## Dataset records:
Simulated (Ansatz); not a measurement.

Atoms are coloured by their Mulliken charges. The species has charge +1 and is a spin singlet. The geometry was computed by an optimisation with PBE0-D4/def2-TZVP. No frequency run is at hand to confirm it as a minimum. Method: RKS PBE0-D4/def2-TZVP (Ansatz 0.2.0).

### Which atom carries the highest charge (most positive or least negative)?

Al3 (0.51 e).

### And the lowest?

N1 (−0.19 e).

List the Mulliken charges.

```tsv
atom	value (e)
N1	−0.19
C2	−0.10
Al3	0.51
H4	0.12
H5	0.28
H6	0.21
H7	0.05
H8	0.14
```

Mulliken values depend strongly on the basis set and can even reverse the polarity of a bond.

## Activity:
Every entry in the data should be returned exactly.

## Answer box:
Simulated (Ansatz); not a measurement.

Atoms are coloured by their Mulliken charges. The species has charge +1 and is a spin singlet. The geometry was computed by an optimisation with PBE0-D4/def2-TZVP. No frequency run is at hand to confirm it as a minimum. Method: RKS PBE0-D4/def2-TZVP (Ansatz 0.2.0).

### Which atom carries the highest charge (most positive or least negative)?

Al3 (0.51 e).

### And the lowest?

N1 (−0.19 e).

List the Mulliken charges.

```tsv
atom	value (e)
N1	−0.19
C2	−0.10
Al3	0.51
H4	0.12
H5	0.28
H6	0.21
H7	0.05
H8	0.14
```

Mulliken values depend strongly on the basis set and can even reverse the polarity of a bond.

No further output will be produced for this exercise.